Information:
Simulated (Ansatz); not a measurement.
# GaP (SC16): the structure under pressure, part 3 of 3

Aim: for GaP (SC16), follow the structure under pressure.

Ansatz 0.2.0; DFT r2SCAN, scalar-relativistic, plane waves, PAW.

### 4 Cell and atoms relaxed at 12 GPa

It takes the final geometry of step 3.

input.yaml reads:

Action item: All that is wanted is a faithful reproduction of the line above with "### 4 Cell and atoms relaxed at 12 GPa", the line with "It takes the final geometry of step 3.", and every line in between.

Task result:
### 4 Cell and atoms relaxed at 12 GPa

It takes the final geometry of step 3.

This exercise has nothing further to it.